_Information_:
- - -

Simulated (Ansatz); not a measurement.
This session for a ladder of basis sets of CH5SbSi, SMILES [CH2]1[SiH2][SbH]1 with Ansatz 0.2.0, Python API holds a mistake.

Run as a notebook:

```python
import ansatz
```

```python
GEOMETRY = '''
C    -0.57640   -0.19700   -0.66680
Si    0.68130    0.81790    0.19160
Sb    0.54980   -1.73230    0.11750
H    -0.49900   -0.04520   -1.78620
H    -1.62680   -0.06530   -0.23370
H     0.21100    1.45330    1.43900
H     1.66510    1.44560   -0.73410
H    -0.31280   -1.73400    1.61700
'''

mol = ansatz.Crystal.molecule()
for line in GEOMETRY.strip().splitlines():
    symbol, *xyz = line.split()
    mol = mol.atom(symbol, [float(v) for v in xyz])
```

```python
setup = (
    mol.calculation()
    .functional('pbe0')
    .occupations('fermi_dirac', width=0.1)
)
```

- - -

_Brief_:
Your response needs to restate the lines above exactly.

_Reply_:
Simulated (Ansatz); not a measurement.
This session for a ladder of basis sets of CH5SbSi, SMILES [CH2]1[SiH2][SbH]1 with Ansatz 0.2.0, Python API holds a mistake.

Run as a notebook:

```python
import ansatz
```

```python
GEOMETRY = '''
C    -0.57640   -0.19700   -0.66680
Si    0.68130    0.81790    0.19160
Sb    0.54980   -1.73230    0.11750
H    -0.49900   -0.04520   -1.78620
H    -1.62680   -0.06530   -0.23370
H     0.21100    1.45330    1.43900
H     1.66510    1.44560   -0.73410
H    -0.31280   -1.73400    1.61700
'''

mol = ansatz.Crystal.molecule()
for line in GEOMETRY.strip().splitlines():
    symbol, *xyz = line.split()
    mol = mol.atom(symbol, [float(v) for v in xyz])
```

```python
setup = (
    mol.calculation()
    .functional('pbe0')
    .occupations('fermi_dirac', width=0.1)
)
```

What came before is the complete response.